Work instruction: Please print the entries below exactly, from the line with "Level of theory: GFN2-xTB" through the line with "What did the", including both of those lines and leaving out all others.

Data under study:
___

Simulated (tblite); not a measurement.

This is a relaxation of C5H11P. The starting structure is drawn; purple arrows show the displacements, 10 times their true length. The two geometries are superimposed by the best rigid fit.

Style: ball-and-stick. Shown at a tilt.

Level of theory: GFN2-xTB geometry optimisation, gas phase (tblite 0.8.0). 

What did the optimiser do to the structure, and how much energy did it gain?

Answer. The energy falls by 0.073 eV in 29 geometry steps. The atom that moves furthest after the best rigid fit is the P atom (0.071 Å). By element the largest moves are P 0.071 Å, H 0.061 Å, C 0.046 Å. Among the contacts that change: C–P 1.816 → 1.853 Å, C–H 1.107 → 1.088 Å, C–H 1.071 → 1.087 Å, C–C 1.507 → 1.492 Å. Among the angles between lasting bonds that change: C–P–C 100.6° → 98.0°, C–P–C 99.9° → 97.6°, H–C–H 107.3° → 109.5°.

___

Answer area:
Level of theory: GFN2-xTB geometry optimisation, gas phase (tblite 0.8.0). 

What did the optimiser do to the structure, and how much energy did it gain?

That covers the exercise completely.